• [REQUIRED ACTION] The expected output is a verbatim reprint of the lines from the beginning of the data that follows through the line that contains "The largest change".

• [EXTRACTED RECORDS]
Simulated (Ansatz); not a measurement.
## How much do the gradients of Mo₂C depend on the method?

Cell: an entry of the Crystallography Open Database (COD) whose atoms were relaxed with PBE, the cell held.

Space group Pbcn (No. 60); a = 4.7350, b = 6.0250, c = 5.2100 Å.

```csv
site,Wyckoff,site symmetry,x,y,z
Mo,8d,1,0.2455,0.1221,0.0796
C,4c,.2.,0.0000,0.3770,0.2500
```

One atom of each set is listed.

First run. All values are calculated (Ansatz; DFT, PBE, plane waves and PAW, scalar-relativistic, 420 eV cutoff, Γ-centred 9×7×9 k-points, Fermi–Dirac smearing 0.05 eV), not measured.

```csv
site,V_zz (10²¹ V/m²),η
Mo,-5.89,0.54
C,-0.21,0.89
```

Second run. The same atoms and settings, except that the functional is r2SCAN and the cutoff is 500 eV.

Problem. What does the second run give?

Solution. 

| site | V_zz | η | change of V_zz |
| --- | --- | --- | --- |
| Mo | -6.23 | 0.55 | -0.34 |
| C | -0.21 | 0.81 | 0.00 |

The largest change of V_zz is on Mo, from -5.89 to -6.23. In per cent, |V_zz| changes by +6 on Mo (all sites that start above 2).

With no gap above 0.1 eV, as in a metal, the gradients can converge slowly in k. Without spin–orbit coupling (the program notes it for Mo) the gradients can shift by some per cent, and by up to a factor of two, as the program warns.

• [TASK SOLUTION]
Simulated (Ansatz); not a measurement.
## How much do the gradients of Mo₂C depend on the method?

Cell: an entry of the Crystallography Open Database (COD) whose atoms were relaxed with PBE, the cell held.

Space group Pbcn (No. 60); a = 4.7350, b = 6.0250, c = 5.2100 Å.

```csv
site,Wyckoff,site symmetry,x,y,z
Mo,8d,1,0.2455,0.1221,0.0796
C,4c,.2.,0.0000,0.3770,0.2500
```

One atom of each set is listed.

First run. All values are calculated (Ansatz; DFT, PBE, plane waves and PAW, scalar-relativistic, 420 eV cutoff, Γ-centred 9×7×9 k-points, Fermi–Dirac smearing 0.05 eV), not measured.

```csv
site,V_zz (10²¹ V/m²),η
Mo,-5.89,0.54
C,-0.21,0.89
```

Second run. The same atoms and settings, except that the functional is r2SCAN and the cutoff is 500 eV.

Problem. What does the second run give?

Solution. 

| site | V_zz | η | change of V_zz |
| --- | --- | --- | --- |
| Mo | -6.23 | 0.55 | -0.34 |
| C | -0.21 | 0.81 | 0.00 |

The largest change of V_zz is on Mo, from -5.89 to -6.23. In per cent, |V_zz| changes by +6 on Mo (all sites that start above 2).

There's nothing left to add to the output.